Task item:
Reproduce the full set of records verbatim.

Exercise data:
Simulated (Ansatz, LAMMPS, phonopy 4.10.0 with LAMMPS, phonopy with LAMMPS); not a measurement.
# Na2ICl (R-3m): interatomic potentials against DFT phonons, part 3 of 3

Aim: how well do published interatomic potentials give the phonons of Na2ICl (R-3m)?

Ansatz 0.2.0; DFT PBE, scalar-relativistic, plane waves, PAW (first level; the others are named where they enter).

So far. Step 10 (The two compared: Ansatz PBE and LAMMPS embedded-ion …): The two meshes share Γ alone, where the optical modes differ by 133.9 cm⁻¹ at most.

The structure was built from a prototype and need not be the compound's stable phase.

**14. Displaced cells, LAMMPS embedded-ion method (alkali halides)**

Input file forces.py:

Written reply:
Simulated (Ansatz, LAMMPS, phonopy 4.10.0 with LAMMPS, phonopy with LAMMPS); not a measurement.
# Na2ICl (R-3m): interatomic potentials against DFT phonons, part 3 of 3

Aim: how well do published interatomic potentials give the phonons of Na2ICl (R-3m)?

Ansatz 0.2.0; DFT PBE, scalar-relativistic, plane waves, PAW (first level; the others are named where they enter).

So far. Step 10 (The two compared: Ansatz PBE and LAMMPS embedded-ion …): The two meshes share Γ alone, where the optical modes differ by 133.9 cm⁻¹ at most.

The structure was built from a prototype and need not be the compound's stable phase.

**14. Displaced cells, LAMMPS embedded-ion method (alkali halides)**

Input file forces.py:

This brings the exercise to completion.